* BRIEF
The whole of the data must be transcribed exactly.

======== MATERIAL SHOWN ========

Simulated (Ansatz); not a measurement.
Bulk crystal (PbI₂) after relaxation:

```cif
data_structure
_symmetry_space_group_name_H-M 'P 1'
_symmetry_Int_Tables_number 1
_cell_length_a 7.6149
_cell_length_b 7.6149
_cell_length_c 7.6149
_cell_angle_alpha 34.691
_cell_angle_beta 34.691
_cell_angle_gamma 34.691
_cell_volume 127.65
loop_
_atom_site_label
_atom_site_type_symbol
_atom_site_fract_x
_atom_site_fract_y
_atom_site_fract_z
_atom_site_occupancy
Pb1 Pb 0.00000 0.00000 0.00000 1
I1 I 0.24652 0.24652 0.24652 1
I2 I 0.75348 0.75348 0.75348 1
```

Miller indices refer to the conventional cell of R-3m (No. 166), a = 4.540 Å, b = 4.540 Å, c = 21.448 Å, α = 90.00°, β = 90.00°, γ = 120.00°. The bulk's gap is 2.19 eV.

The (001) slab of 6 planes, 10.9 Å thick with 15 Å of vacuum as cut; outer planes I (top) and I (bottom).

========

* RESPONSE BOX
Simulated (Ansatz); not a measurement.
Bulk crystal (PbI₂) after relaxation:

```cif
data_structure
_symmetry_space_group_name_H-M 'P 1'
_symmetry_Int_Tables_number 1
_cell_length_a 7.6149
_cell_length_b 7.6149
_cell_length_c 7.6149
_cell_angle_alpha 34.691
_cell_angle_beta 34.691
_cell_angle_gamma 34.691
_cell_volume 127.65
loop_
_atom_site_label
_atom_site_type_symbol
_atom_site_fract_x
_atom_site_fract_y
_atom_site_fract_z
_atom_site_occupancy
Pb1 Pb 0.00000 0.00000 0.00000 1
I1 I 0.24652 0.24652 0.24652 1
I2 I 0.75348 0.75348 0.75348 1
```

Miller indices refer to the conventional cell of R-3m (No. 166), a = 4.540 Å, b = 4.540 Å, c = 21.448 Å, α = 90.00°, β = 90.00°, γ = 120.00°. The bulk's gap is 2.19 eV.

The (001) slab of 6 planes, 10.9 Å thick with 15 Å of vacuum as cut; outer planes I (top) and I (bottom).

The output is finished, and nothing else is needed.